[WORK ITEM] Repeat the full listing that follows, word for word.

[DATA PROVIDED]
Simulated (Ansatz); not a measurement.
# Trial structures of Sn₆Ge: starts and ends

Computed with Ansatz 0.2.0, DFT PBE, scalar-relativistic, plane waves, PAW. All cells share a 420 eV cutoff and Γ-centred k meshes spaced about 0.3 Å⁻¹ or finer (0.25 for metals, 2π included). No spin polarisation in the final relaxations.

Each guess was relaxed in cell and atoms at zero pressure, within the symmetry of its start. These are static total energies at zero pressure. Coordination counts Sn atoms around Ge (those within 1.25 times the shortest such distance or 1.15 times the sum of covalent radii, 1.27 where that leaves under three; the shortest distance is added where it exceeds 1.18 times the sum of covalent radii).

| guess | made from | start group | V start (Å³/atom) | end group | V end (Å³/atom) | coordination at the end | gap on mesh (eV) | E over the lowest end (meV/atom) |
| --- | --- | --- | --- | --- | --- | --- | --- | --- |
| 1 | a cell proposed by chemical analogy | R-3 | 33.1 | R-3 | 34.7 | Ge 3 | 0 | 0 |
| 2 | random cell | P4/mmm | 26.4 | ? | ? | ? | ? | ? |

[YOUR SOLUTION]
Simulated (Ansatz); not a measurement.
# Trial structures of Sn₆Ge: starts and ends

Computed with Ansatz 0.2.0, DFT PBE, scalar-relativistic, plane waves, PAW. All cells share a 420 eV cutoff and Γ-centred k meshes spaced about 0.3 Å⁻¹ or finer (0.25 for metals, 2π included). No spin polarisation in the final relaxations.

Each guess was relaxed in cell and atoms at zero pressure, within the symmetry of its start. These are static total energies at zero pressure. Coordination counts Sn atoms around Ge (those within 1.25 times the shortest such distance or 1.15 times the sum of covalent radii, 1.27 where that leaves under three; the shortest distance is added where it exceeds 1.18 times the sum of covalent radii).

| guess | made from | start group | V start (Å³/atom) | end group | V end (Å³/atom) | coordination at the end | gap on mesh (eV) | E over the lowest end (meV/atom) |
| --- | --- | --- | --- | --- | --- | --- | --- | --- |
| 1 | a cell proposed by chemical analogy | R-3 | 33.1 | R-3 | 34.7 | Ge 3 | 0 | 0 |
| 2 | random cell | P4/mmm | 26.4 | ? | ? | ? | ? | ? |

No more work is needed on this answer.